....

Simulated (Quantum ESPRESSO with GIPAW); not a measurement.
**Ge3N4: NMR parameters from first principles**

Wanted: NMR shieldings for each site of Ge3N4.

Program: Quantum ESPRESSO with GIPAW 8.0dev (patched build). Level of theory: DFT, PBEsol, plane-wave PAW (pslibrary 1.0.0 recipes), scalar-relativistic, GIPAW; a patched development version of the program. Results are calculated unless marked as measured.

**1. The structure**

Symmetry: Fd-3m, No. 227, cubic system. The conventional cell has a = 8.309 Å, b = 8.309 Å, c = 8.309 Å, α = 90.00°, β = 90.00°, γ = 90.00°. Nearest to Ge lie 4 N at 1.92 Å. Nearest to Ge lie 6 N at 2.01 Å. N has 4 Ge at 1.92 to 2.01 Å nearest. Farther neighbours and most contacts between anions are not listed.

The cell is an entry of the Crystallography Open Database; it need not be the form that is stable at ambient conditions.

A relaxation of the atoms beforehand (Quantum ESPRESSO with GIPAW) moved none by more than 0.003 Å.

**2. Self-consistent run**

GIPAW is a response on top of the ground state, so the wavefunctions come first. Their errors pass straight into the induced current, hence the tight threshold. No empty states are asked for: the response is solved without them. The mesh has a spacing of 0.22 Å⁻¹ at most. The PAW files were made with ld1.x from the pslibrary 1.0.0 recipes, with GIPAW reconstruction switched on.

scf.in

....

» **TASK ITEM**:
Write out every line of the data again, exactly as it reads.

» **EXERCISE RESULT**:
Simulated (Quantum ESPRESSO with GIPAW); not a measurement.
**Ge3N4: NMR parameters from first principles**

Wanted: NMR shieldings for each site of Ge3N4.

Program: Quantum ESPRESSO with GIPAW 8.0dev (patched build). Level of theory: DFT, PBEsol, plane-wave PAW (pslibrary 1.0.0 recipes), scalar-relativistic, GIPAW; a patched development version of the program. Results are calculated unless marked as measured.

**1. The structure**

Symmetry: Fd-3m, No. 227, cubic system. The conventional cell has a = 8.309 Å, b = 8.309 Å, c = 8.309 Å, α = 90.00°, β = 90.00°, γ = 90.00°. Nearest to Ge lie 4 N at 1.92 Å. Nearest to Ge lie 6 N at 2.01 Å. N has 4 Ge at 1.92 to 2.01 Å nearest. Farther neighbours and most contacts between anions are not listed.

The cell is an entry of the Crystallography Open Database; it need not be the form that is stable at ambient conditions.

A relaxation of the atoms beforehand (Quantum ESPRESSO with GIPAW) moved none by more than 0.003 Å.

**2. Self-consistent run**

GIPAW is a response on top of the ground state, so the wavefunctions come first. Their errors pass straight into the induced current, hence the tight threshold. No empty states are asked for: the response is solved without them. The mesh has a spacing of 0.22 Å⁻¹ at most. The PAW files were made with ld1.x from the pslibrary 1.0.0 recipes, with GIPAW reconstruction switched on.

scf.in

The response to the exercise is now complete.